• **Action item**
Each entry must be returned exactly. None may be omitted.

Raw data Start Marker
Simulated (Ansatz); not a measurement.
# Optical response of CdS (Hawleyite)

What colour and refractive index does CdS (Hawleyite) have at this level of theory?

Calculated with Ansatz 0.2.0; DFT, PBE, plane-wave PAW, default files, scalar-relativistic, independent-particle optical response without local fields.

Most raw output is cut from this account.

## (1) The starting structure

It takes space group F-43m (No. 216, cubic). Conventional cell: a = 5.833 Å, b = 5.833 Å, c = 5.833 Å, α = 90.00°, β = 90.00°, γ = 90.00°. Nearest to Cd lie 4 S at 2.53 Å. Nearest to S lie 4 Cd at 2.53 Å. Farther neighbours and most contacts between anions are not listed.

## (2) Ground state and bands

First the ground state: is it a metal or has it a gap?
Raw data End Marker

• **Result**
Simulated (Ansatz); not a measurement.
# Optical response of CdS (Hawleyite)

What colour and refractive index does CdS (Hawleyite) have at this level of theory?

Calculated with Ansatz 0.2.0; DFT, PBE, plane-wave PAW, default files, scalar-relativistic, independent-particle optical response without local fields.

Most raw output is cut from this account.

## (1) The starting structure

It takes space group F-43m (No. 216, cubic). Conventional cell: a = 5.833 Å, b = 5.833 Å, c = 5.833 Å, α = 90.00°, β = 90.00°, γ = 90.00°. Nearest to Cd lie 4 S at 2.53 Å. Nearest to S lie 4 Cd at 2.53 Å. Farther neighbours and most contacts between anions are not listed.

## (2) Ground state and bands

First the ground state: is it a metal or has it a gap?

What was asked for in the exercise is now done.